*** Opening of GIVEN INFORMATION ***

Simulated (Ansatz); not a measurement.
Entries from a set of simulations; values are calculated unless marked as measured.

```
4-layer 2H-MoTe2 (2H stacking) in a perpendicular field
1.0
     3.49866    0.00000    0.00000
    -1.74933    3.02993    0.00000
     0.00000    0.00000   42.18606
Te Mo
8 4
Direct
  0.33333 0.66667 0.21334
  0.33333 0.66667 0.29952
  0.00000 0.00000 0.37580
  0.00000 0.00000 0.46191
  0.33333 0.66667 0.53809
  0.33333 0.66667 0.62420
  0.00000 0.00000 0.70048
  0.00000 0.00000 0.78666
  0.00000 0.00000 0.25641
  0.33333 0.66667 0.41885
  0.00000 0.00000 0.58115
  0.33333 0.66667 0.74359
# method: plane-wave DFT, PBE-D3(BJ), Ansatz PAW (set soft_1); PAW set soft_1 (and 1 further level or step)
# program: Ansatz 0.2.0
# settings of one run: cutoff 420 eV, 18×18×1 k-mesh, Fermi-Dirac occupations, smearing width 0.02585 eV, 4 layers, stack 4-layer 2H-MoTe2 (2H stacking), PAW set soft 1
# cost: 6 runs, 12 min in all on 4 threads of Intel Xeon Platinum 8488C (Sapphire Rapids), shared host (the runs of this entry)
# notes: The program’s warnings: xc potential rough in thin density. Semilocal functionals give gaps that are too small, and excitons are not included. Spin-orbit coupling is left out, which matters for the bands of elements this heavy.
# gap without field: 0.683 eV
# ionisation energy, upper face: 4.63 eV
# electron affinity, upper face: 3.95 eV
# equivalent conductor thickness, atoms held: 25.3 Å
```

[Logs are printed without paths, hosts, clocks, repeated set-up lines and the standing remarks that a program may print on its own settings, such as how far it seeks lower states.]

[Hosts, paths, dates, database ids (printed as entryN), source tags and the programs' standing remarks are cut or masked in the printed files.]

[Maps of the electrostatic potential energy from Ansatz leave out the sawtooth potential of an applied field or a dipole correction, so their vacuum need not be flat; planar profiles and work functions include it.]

*** Close of GIVEN INFORMATION ***

The records above should be printed exactly, please, from the first line through the line containing "[Logs are printed", with both ends kept and nothing past it.

■ **EXERCISE ANSWER**:
Simulated (Ansatz); not a measurement.
Entries from a set of simulations; values are calculated unless marked as measured.

```
4-layer 2H-MoTe2 (2H stacking) in a perpendicular field
1.0
     3.49866    0.00000    0.00000
    -1.74933    3.02993    0.00000
     0.00000    0.00000   42.18606
Te Mo
8 4
Direct
  0.33333 0.66667 0.21334
  0.33333 0.66667 0.29952
  0.00000 0.00000 0.37580
  0.00000 0.00000 0.46191
  0.33333 0.66667 0.53809
  0.33333 0.66667 0.62420
  0.00000 0.00000 0.70048
  0.00000 0.00000 0.78666
  0.00000 0.00000 0.25641
  0.33333 0.66667 0.41885
  0.00000 0.00000 0.58115
  0.33333 0.66667 0.74359
# method: plane-wave DFT, PBE-D3(BJ), Ansatz PAW (set soft_1); PAW set soft_1 (and 1 further level or step)
# program: Ansatz 0.2.0
# settings of one run: cutoff 420 eV, 18×18×1 k-mesh, Fermi-Dirac occupations, smearing width 0.02585 eV, 4 layers, stack 4-layer 2H-MoTe2 (2H stacking), PAW set soft 1
# cost: 6 runs, 12 min in all on 4 threads of Intel Xeon Platinum 8488C (Sapphire Rapids), shared host (the runs of this entry)
# notes: The program’s warnings: xc potential rough in thin density. Semilocal functionals give gaps that are too small, and excitons are not included. Spin-orbit coupling is left out, which matters for the bands of elements this heavy.
# gap without field: 0.683 eV
# ionisation energy, upper face: 4.63 eV
# electron affinity, upper face: 3.95 eV
# equivalent conductor thickness, atoms held: 25.3 Å
```

[Logs are printed without paths, hosts, clocks, repeated set-up lines and the standing remarks that a program may print on its own settings, such as how far it seeks lower states.]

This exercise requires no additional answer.